BRIEF -
Below are some entries; set them all down exactly.

### RECORDS SUPPLIED ###

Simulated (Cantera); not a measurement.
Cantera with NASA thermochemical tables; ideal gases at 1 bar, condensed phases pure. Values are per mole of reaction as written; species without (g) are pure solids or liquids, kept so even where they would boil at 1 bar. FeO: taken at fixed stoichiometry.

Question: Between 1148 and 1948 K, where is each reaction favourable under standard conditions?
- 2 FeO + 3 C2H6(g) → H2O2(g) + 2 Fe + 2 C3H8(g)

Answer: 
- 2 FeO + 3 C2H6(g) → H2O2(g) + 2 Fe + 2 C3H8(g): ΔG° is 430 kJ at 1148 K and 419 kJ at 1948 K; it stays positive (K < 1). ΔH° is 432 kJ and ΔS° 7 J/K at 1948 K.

###

EXERCISE RESULT -
Simulated (Cantera); not a measurement.
Cantera with NASA thermochemical tables; ideal gases at 1 bar, condensed phases pure. Values are per mole of reaction as written; species without (g) are pure solids or liquids, kept so even where they would boil at 1 bar. FeO: taken at fixed stoichiometry.

Question: Between 1148 and 1948 K, where is each reaction favourable under standard conditions?
- 2 FeO + 3 C2H6(g) → H2O2(g) + 2 Fe + 2 C3H8(g)

Answer: 
- 2 FeO + 3 C2H6(g) → H2O2(g) + 2 Fe + 2 C3H8(g): ΔG° is 430 kJ at 1148 K and 419 kJ at 1948 K; it stays positive (K < 1). ΔH° is 432 kJ and ΔS° 7 J/K at 1948 K.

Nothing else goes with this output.